> **Source information**
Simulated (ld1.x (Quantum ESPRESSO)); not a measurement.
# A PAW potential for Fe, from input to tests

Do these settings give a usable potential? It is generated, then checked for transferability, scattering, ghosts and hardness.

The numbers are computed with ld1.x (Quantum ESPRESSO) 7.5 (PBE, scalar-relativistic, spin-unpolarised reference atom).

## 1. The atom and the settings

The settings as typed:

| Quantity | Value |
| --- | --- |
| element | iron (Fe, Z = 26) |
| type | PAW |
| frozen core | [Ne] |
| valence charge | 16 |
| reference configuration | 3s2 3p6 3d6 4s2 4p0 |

> **Activity**
Output each entry precisely as given.

> **Exercise result**
Simulated (ld1.x (Quantum ESPRESSO)); not a measurement.
# A PAW potential for Fe, from input to tests

Do these settings give a usable potential? It is generated, then checked for transferability, scattering, ghosts and hardness.

The numbers are computed with ld1.x (Quantum ESPRESSO) 7.5 (PBE, scalar-relativistic, spin-unpolarised reference atom).

## 1. The atom and the settings

The settings as typed:

| Quantity | Value |
| --- | --- |
| element | iron (Fe, Z = 26) |
| type | PAW |
| frozen core | [Ne] |
| valence charge | 16 |
| reference configuration | 3s2 3p6 3d6 4s2 4p0 |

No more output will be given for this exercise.